(SOURCE INFORMATION)

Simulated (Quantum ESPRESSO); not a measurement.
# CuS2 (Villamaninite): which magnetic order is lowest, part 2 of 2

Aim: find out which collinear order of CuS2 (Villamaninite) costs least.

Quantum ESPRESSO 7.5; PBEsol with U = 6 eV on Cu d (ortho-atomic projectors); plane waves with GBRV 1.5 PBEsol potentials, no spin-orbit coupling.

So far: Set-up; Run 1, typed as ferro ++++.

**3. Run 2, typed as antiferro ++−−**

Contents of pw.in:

(End SOURCE INFORMATION)

■ ACTIVITY: Reproduce the data in full, precisely as given.

■ YOUR SOLUTION:
Simulated (Quantum ESPRESSO); not a measurement.
# CuS2 (Villamaninite): which magnetic order is lowest, part 2 of 2

Aim: find out which collinear order of CuS2 (Villamaninite) costs least.

Quantum ESPRESSO 7.5; PBEsol with U = 6 eV on Cu d (ortho-atomic projectors); plane waves with GBRV 1.5 PBEsol potentials, no spin-orbit coupling.

So far: Set-up; Run 1, typed as ferro ++++.

**3. Run 2, typed as antiferro ++−−**

Contents of pw.in:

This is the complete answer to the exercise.